* Requirement: Look at the entries below and restate word for word the lines from the first through the one that has "Maxima picked by".

Supplied information Block Start

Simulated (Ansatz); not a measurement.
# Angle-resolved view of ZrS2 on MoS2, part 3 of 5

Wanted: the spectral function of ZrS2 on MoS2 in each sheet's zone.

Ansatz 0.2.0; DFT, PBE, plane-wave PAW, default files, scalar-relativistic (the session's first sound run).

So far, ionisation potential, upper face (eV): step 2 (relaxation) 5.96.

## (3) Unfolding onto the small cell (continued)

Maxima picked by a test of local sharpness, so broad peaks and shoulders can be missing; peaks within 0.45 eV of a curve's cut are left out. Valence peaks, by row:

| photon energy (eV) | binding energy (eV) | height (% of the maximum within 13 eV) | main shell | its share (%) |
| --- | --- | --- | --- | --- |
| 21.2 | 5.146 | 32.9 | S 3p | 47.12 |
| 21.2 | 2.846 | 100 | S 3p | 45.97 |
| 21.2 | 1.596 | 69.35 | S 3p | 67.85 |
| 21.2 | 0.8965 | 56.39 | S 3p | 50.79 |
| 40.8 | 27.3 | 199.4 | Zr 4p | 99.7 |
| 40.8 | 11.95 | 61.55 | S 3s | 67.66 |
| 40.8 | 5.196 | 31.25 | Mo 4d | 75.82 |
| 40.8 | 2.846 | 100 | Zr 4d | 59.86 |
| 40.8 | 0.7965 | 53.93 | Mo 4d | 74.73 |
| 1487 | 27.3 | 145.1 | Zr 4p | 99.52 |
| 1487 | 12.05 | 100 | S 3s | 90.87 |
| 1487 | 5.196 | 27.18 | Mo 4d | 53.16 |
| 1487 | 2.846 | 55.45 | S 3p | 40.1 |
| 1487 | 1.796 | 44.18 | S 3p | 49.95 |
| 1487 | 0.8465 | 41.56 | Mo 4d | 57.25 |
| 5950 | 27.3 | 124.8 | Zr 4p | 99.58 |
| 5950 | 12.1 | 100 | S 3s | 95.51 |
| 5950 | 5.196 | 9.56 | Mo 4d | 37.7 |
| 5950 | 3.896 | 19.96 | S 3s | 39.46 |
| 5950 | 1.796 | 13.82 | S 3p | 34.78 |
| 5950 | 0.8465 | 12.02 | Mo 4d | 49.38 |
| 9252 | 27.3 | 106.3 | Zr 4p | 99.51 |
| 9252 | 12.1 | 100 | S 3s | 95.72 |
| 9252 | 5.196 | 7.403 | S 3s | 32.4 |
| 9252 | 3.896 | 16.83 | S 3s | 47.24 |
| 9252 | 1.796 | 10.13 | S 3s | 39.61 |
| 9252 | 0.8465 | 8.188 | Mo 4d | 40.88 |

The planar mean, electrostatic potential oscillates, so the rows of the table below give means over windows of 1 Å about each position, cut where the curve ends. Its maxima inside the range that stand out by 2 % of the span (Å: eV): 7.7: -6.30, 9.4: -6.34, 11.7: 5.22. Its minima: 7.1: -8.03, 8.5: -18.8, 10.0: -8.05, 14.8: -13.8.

Supplied information Block End

* Written response:
Simulated (Ansatz); not a measurement.
# Angle-resolved view of ZrS2 on MoS2, part 3 of 5

Wanted: the spectral function of ZrS2 on MoS2 in each sheet's zone.

Ansatz 0.2.0; DFT, PBE, plane-wave PAW, default files, scalar-relativistic (the session's first sound run).

So far, ionisation potential, upper face (eV): step 2 (relaxation) 5.96.

## (3) Unfolding onto the small cell (continued)

Maxima picked by a test of local sharpness, so broad peaks and shoulders can be missing; peaks within 0.45 eV of a curve's cut are left out. Valence peaks, by row:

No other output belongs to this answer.